WORK REQUEST:
Print the listing below once more, unchanged.

SOURCE MATERIAL:
- Opening Delimiter -

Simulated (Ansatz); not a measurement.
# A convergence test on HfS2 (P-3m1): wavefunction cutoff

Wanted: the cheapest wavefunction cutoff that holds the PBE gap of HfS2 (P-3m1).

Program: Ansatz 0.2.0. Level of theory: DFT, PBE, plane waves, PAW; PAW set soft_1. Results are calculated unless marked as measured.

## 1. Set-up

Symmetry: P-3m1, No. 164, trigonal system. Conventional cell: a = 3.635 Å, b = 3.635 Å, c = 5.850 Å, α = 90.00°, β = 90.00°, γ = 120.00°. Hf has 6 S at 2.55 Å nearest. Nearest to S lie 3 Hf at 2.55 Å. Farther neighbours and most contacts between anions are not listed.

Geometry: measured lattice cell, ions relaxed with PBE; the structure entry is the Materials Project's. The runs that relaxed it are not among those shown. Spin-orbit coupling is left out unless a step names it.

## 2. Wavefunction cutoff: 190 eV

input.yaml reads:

- Closing Delimiter -

ANSWER AREA:
Simulated (Ansatz); not a measurement.
# A convergence test on HfS2 (P-3m1): wavefunction cutoff

Wanted: the cheapest wavefunction cutoff that holds the PBE gap of HfS2 (P-3m1).

Program: Ansatz 0.2.0. Level of theory: DFT, PBE, plane waves, PAW; PAW set soft_1. Results are calculated unless marked as measured.

## 1. Set-up

Symmetry: P-3m1, No. 164, trigonal system. Conventional cell: a = 3.635 Å, b = 3.635 Å, c = 5.850 Å, α = 90.00°, β = 90.00°, γ = 120.00°. Hf has 6 S at 2.55 Å nearest. Nearest to S lie 3 Hf at 2.55 Å. Farther neighbours and most contacts between anions are not listed.

Geometry: measured lattice cell, ions relaxed with PBE; the structure entry is the Materials Project's. The runs that relaxed it are not among those shown. Spin-orbit coupling is left out unless a step names it.

## 2. Wavefunction cutoff: 190 eV

input.yaml reads:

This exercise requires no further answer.